Copy, word for word, the lines of the entries below between the one with "A slab of Cu(100)-p(2x2)-Au, bridge" and the one with "Away from the", inclusive, and leave out everything else.

Records supplied →
........
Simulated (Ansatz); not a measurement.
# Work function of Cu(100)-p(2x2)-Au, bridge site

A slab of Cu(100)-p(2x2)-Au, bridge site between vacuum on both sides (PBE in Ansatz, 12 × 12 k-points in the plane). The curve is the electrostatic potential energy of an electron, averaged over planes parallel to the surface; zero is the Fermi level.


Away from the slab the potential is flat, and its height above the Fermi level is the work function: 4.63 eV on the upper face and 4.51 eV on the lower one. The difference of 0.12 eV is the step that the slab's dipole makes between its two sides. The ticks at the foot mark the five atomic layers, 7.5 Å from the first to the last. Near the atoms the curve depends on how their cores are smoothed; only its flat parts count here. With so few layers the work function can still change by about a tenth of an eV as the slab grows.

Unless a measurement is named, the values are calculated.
........

Exercise response →
A slab of Cu(100)-p(2x2)-Au, bridge site between vacuum on both sides (PBE in Ansatz, 12 × 12 k-points in the plane). The curve is the electrostatic potential energy of an electron, averaged over planes parallel to the surface; zero is the Fermi level.


Away from the slab the potential is flat, and its height above the Fermi level is the work function: 4.63 eV on the upper face and 4.51 eV on the lower one. The difference of 0.12 eV is the step that the slab's dipole makes between its two sides. The ticks at the foot mark the five atomic layers, 7.5 Å from the first to the last. Near the atoms the curve depends on how their cores are smoothed; only its flat parts count here. With so few layers the work function can still change by about a tenth of an eV as the slab grows.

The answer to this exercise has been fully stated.